● **SOURCE MATERIAL**:
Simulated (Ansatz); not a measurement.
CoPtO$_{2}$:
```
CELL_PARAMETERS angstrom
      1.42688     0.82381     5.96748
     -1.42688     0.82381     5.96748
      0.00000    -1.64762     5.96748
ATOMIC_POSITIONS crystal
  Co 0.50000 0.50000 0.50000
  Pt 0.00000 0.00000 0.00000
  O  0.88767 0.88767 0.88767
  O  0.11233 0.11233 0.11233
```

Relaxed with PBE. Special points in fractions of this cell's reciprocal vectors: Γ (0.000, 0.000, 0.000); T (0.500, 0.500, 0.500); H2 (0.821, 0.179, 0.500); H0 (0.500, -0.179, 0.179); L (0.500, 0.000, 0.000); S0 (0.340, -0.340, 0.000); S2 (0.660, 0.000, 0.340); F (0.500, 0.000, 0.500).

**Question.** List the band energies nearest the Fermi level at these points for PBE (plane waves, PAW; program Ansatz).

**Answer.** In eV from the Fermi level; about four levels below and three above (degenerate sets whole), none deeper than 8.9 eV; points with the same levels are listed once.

● **WORK REQUEST**: Reproduce the material above. Do not change a word.

● **ANSWER SPACE**:
Simulated (Ansatz); not a measurement.
CoPtO$_{2}$:
```
CELL_PARAMETERS angstrom
      1.42688     0.82381     5.96748
     -1.42688     0.82381     5.96748
      0.00000    -1.64762     5.96748
ATOMIC_POSITIONS crystal
  Co 0.50000 0.50000 0.50000
  Pt 0.00000 0.00000 0.00000
  O  0.88767 0.88767 0.88767
  O  0.11233 0.11233 0.11233
```

Relaxed with PBE. Special points in fractions of this cell's reciprocal vectors: Γ (0.000, 0.000, 0.000); T (0.500, 0.500, 0.500); H2 (0.821, 0.179, 0.500); H0 (0.500, -0.179, 0.179); L (0.500, 0.000, 0.000); S0 (0.340, -0.340, 0.000); S2 (0.660, 0.000, 0.340); F (0.500, 0.000, 0.500).

**Question.** List the band energies nearest the Fermi level at these points for PBE (plane waves, PAW; program Ansatz).

**Answer.** In eV from the Fermi level; about four levels below and three above (degenerate sets whole), none deeper than 8.9 eV; points with the same levels are listed once.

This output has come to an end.